--- EXERCISE ---
Transcribe every record exactly as it appears.

======== RECORDS SUPPLIED

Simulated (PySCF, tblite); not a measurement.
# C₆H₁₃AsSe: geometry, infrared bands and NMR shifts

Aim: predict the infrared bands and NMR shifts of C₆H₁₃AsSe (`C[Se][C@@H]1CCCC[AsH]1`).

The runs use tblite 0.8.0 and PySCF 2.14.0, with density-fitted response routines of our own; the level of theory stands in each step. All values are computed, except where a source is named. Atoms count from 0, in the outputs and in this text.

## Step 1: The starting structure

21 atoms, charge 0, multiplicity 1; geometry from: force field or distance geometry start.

================

--- EXERCISE SOLUTION ---
Simulated (PySCF, tblite); not a measurement.
# C₆H₁₃AsSe: geometry, infrared bands and NMR shifts

Aim: predict the infrared bands and NMR shifts of C₆H₁₃AsSe (`C[Se][C@@H]1CCCC[AsH]1`).

The runs use tblite 0.8.0 and PySCF 2.14.0, with density-fitted response routines of our own; the level of theory stands in each step. All values are computed, except where a source is named. Atoms count from 0, in the outputs and in this text.

## Step 1: The starting structure

21 atoms, charge 0, multiplicity 1; geometry from: force field or distance geometry start.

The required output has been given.